Activity
Give back every entry below, unchanged.

Data under study
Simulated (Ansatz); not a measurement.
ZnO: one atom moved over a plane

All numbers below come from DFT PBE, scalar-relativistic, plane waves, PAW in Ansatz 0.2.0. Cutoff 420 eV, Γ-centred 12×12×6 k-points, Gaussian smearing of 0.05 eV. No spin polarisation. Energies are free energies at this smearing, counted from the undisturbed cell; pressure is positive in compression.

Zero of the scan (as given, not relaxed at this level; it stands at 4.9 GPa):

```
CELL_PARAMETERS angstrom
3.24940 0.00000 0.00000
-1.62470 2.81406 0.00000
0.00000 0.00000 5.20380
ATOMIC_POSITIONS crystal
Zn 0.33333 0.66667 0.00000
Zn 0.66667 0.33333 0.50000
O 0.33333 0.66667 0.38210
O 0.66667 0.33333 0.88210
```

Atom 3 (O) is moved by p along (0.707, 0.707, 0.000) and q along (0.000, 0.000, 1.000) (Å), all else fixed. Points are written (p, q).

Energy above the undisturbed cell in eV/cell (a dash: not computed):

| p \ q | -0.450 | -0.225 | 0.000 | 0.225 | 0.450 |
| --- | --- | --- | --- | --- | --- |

Answer area
Simulated (Ansatz); not a measurement.
ZnO: one atom moved over a plane

All numbers below come from DFT PBE, scalar-relativistic, plane waves, PAW in Ansatz 0.2.0. Cutoff 420 eV, Γ-centred 12×12×6 k-points, Gaussian smearing of 0.05 eV. No spin polarisation. Energies are free energies at this smearing, counted from the undisturbed cell; pressure is positive in compression.

Zero of the scan (as given, not relaxed at this level; it stands at 4.9 GPa):

```
CELL_PARAMETERS angstrom
3.24940 0.00000 0.00000
-1.62470 2.81406 0.00000
0.00000 0.00000 5.20380
ATOMIC_POSITIONS crystal
Zn 0.33333 0.66667 0.00000
Zn 0.66667 0.33333 0.50000
O 0.33333 0.66667 0.38210
O 0.66667 0.33333 0.88210
```

Atom 3 (O) is moved by p along (0.707, 0.707, 0.000) and q along (0.000, 0.000, 1.000) (Å), all else fixed. Points are written (p, q).

Energy above the undisturbed cell in eV/cell (a dash: not computed):

| p \ q | -0.450 | -0.225 | 0.000 | 0.225 | 0.450 |
| --- | --- | --- | --- | --- | --- |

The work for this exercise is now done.